**Work item**
Among the entries that follow, the required portion opens with the line containing "# Ions with" and closes with the line containing "Aim: follow the". Give that portion again exactly, and nothing else.

====== Provided material
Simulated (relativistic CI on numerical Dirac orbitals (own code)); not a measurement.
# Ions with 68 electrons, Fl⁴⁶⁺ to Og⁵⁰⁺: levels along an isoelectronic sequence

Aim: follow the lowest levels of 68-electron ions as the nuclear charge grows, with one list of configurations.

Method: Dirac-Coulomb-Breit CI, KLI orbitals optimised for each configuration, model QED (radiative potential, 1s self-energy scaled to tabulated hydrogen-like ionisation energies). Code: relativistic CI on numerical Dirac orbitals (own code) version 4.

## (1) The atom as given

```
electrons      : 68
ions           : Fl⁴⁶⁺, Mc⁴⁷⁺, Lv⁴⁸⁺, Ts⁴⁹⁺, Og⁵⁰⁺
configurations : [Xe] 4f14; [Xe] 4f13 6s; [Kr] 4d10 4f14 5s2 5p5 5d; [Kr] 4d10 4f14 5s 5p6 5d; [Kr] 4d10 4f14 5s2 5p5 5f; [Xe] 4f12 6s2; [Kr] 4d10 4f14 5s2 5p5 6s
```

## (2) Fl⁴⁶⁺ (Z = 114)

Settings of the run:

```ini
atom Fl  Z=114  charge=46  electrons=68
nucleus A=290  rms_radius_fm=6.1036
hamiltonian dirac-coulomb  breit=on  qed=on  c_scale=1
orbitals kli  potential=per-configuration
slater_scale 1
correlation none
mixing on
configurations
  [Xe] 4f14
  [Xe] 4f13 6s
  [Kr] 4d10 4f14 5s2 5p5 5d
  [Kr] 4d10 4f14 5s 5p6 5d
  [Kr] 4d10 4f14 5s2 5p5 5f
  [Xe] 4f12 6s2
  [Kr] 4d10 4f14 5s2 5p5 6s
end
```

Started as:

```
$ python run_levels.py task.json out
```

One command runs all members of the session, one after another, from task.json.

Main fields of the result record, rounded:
============

**Task solution**
# Ions with 68 electrons, Fl⁴⁶⁺ to Og⁵⁰⁺: levels along an isoelectronic sequence

Aim: follow the lowest levels of 68-electron ions as the nuclear charge grows, with one list of configurations.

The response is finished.